→ **ACTIVITY**:
Please write out exactly, and only, the lines from the first in the material below to the line containing "Alike in both", both included.

→ **INFORMATION SUPPLIED**:
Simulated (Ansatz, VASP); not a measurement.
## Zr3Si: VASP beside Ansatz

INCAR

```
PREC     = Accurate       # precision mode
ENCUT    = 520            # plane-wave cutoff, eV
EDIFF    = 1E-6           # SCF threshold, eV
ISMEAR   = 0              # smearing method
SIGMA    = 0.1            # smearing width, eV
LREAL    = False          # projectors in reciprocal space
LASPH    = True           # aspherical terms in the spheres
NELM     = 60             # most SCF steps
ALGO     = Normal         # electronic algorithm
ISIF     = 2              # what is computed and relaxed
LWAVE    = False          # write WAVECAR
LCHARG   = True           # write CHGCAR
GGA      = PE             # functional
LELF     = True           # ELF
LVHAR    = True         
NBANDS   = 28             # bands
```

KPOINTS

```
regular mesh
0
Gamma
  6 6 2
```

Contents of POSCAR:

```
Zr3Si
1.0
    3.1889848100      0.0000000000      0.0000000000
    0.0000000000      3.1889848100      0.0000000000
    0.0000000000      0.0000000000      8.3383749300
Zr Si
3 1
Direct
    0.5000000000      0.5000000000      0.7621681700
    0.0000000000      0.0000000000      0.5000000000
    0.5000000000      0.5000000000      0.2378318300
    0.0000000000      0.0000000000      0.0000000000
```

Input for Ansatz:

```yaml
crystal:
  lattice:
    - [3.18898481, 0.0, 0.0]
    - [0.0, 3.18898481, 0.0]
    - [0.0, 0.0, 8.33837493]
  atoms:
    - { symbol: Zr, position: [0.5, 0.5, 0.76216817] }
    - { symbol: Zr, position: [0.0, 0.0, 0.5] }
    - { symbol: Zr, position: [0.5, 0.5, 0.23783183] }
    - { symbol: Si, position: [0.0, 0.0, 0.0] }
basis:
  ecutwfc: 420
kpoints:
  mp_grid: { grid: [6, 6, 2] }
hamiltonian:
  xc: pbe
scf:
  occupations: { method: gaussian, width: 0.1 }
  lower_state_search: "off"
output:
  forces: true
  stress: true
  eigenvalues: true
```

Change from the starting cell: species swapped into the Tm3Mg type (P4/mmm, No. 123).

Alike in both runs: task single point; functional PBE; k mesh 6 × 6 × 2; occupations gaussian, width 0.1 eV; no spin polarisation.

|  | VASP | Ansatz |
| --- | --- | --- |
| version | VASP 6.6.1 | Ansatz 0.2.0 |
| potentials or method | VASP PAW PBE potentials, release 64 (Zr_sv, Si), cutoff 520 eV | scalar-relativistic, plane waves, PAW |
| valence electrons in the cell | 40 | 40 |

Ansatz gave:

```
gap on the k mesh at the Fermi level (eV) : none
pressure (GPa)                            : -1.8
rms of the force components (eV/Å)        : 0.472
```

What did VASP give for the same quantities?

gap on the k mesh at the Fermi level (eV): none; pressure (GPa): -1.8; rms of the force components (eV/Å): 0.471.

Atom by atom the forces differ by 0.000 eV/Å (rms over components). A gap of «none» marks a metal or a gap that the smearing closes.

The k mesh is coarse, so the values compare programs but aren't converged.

→ **ANSWER BOX**:
Simulated (Ansatz, VASP); not a measurement.
## Zr3Si: VASP beside Ansatz

INCAR

```
PREC     = Accurate       # precision mode
ENCUT    = 520            # plane-wave cutoff, eV
EDIFF    = 1E-6           # SCF threshold, eV
ISMEAR   = 0              # smearing method
SIGMA    = 0.1            # smearing width, eV
LREAL    = False          # projectors in reciprocal space
LASPH    = True           # aspherical terms in the spheres
NELM     = 60             # most SCF steps
ALGO     = Normal         # electronic algorithm
ISIF     = 2              # what is computed and relaxed
LWAVE    = False          # write WAVECAR
LCHARG   = True           # write CHGCAR
GGA      = PE             # functional
LELF     = True           # ELF
LVHAR    = True         
NBANDS   = 28             # bands
```

KPOINTS

```
regular mesh
0
Gamma
  6 6 2
```

Contents of POSCAR:

```
Zr3Si
1.0
    3.1889848100      0.0000000000      0.0000000000
    0.0000000000      3.1889848100      0.0000000000
    0.0000000000      0.0000000000      8.3383749300
Zr Si
3 1
Direct
    0.5000000000      0.5000000000      0.7621681700
    0.0000000000      0.0000000000      0.5000000000
    0.5000000000      0.5000000000      0.2378318300
    0.0000000000      0.0000000000      0.0000000000
```

Input for Ansatz:

```yaml
crystal:
  lattice:
    - [3.18898481, 0.0, 0.0]
    - [0.0, 3.18898481, 0.0]
    - [0.0, 0.0, 8.33837493]
  atoms:
    - { symbol: Zr, position: [0.5, 0.5, 0.76216817] }
    - { symbol: Zr, position: [0.0, 0.0, 0.5] }
    - { symbol: Zr, position: [0.5, 0.5, 0.23783183] }
    - { symbol: Si, position: [0.0, 0.0, 0.0] }
basis:
  ecutwfc: 420
kpoints:
  mp_grid: { grid: [6, 6, 2] }
hamiltonian:
  xc: pbe
scf:
  occupations: { method: gaussian, width: 0.1 }
  lower_state_search: "off"
output:
  forces: true
  stress: true
  eigenvalues: true
```

Change from the starting cell: species swapped into the Tm3Mg type (P4/mmm, No. 123).

Alike in both runs: task single point; functional PBE; k mesh 6 × 6 × 2; occupations gaussian, width 0.1 eV; no spin polarisation.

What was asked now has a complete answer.